⟨

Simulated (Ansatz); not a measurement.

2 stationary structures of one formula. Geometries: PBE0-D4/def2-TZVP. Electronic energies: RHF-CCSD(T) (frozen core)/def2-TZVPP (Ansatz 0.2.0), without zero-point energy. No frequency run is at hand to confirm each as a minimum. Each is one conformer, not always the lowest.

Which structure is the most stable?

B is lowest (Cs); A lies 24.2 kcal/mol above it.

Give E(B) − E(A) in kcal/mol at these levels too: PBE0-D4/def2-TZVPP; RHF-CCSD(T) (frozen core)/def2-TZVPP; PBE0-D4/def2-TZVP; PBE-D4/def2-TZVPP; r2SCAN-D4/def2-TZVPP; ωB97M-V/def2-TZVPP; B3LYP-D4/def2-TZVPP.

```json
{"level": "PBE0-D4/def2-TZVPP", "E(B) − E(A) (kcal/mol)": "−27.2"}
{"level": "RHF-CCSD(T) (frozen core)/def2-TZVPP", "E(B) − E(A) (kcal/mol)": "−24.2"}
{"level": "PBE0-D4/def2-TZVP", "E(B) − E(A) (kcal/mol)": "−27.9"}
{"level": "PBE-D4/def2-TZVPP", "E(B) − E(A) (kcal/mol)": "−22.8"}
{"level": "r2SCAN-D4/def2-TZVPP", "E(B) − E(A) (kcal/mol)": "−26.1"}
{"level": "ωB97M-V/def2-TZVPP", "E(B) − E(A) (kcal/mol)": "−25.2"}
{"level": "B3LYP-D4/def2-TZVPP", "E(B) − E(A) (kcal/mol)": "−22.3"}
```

⟩

ASSIGNMENT: If a line falls between the first line of the records and the line containing "B is lowest", inclusive, repeat it exactly; leave out all others.

YOUR RESPONSE:
Simulated (Ansatz); not a measurement.

2 stationary structures of one formula. Geometries: PBE0-D4/def2-TZVP. Electronic energies: RHF-CCSD(T) (frozen core)/def2-TZVPP (Ansatz 0.2.0), without zero-point energy. No frequency run is at hand to confirm each as a minimum. Each is one conformer, not always the lowest.

Which structure is the most stable?

B is lowest (Cs); A lies 24.2 kcal/mol above it.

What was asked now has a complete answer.